DATASET EXTRACT section start

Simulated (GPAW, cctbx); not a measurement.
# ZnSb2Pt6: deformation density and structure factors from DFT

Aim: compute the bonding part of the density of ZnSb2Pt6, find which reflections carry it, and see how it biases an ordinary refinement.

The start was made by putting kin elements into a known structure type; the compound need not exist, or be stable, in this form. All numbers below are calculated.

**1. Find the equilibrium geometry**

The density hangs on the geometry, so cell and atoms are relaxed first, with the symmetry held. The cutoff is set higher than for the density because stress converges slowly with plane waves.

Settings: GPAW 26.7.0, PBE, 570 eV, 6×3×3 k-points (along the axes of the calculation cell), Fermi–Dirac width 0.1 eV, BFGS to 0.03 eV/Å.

DATASET EXTRACT section end

Give again exactly, and only, the lines above starting at the one with "# ZnSb2Pt6: deformation" and ending at the one with "The density hangs".

**TASK OUTPUT**
# ZnSb2Pt6: deformation density and structure factors from DFT

Aim: compute the bonding part of the density of ZnSb2Pt6, find which reflections carry it, and see how it biases an ordinary refinement.

The start was made by putting kin elements into a known structure type; the compound need not exist, or be stable, in this form. All numbers below are calculated.

**1. Find the equilibrium geometry**

The density hangs on the geometry, so cell and atoms are relaxed first, with the symmetry held. The cutoff is set higher than for the density because stress converges slowly with plane waves.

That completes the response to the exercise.